→ The data:
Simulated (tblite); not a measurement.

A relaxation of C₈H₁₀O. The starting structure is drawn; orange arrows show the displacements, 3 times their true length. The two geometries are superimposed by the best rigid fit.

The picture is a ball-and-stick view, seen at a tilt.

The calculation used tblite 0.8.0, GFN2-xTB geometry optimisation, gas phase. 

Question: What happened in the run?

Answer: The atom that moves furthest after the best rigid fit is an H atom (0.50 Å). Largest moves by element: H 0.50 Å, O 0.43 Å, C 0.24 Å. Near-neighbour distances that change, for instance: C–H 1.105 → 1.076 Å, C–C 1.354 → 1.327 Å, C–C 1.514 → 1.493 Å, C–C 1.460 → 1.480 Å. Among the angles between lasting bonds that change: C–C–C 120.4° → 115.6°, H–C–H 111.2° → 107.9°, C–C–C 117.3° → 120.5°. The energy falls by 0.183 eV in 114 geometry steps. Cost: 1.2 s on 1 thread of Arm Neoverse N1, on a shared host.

→ Assigned task: Generate a verbatim printout of all the entries.

→ Reply:
Simulated (tblite); not a measurement.

A relaxation of C₈H₁₀O. The starting structure is drawn; orange arrows show the displacements, 3 times their true length. The two geometries are superimposed by the best rigid fit.

The picture is a ball-and-stick view, seen at a tilt.

The calculation used tblite 0.8.0, GFN2-xTB geometry optimisation, gas phase. 

Question: What happened in the run?

Answer: The atom that moves furthest after the best rigid fit is an H atom (0.50 Å). Largest moves by element: H 0.50 Å, O 0.43 Å, C 0.24 Å. Near-neighbour distances that change, for instance: C–H 1.105 → 1.076 Å, C–C 1.354 → 1.327 Å, C–C 1.514 → 1.493 Å, C–C 1.460 → 1.480 Å. Among the angles between lasting bonds that change: C–C–C 120.4° → 115.6°, H–C–H 111.2° → 107.9°, C–C–C 117.3° → 120.5°. The energy falls by 0.183 eV in 114 geometry steps. Cost: 1.2 s on 1 thread of Arm Neoverse N1, on a shared host.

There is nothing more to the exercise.